##########

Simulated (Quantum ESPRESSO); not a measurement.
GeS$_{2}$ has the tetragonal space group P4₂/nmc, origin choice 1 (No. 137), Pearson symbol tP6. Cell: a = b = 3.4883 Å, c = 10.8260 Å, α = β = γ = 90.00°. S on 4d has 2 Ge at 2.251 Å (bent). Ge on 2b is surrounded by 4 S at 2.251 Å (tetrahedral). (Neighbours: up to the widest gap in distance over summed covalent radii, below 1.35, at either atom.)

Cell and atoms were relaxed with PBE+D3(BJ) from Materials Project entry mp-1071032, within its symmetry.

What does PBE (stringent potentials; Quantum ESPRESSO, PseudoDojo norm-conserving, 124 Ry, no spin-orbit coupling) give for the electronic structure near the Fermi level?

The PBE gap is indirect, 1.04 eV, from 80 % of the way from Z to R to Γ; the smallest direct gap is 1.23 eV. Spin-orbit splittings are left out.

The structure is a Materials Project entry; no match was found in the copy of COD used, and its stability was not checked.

##########

» WORK REQUEST
Set down, exactly as they appear above, all lines from the one that has "at either atom.)" down to the one that has "The PBE gap", including those two and no others.

» WRITTEN REPLY
GeS$_{2}$ has the tetragonal space group P4₂/nmc, origin choice 1 (No. 137), Pearson symbol tP6. Cell: a = b = 3.4883 Å, c = 10.8260 Å, α = β = γ = 90.00°. S on 4d has 2 Ge at 2.251 Å (bent). Ge on 2b is surrounded by 4 S at 2.251 Å (tetrahedral). (Neighbours: up to the widest gap in distance over summed covalent radii, below 1.35, at either atom.)

Cell and atoms were relaxed with PBE+D3(BJ) from Materials Project entry mp-1071032, within its symmetry.

What does PBE (stringent potentials; Quantum ESPRESSO, PseudoDojo norm-conserving, 124 Ry, no spin-orbit coupling) give for the electronic structure near the Fermi level?

The PBE gap is indirect, 1.04 eV, from 80 % of the way from Z to R to Γ; the smallest direct gap is 1.23 eV. Spin-orbit splittings are left out.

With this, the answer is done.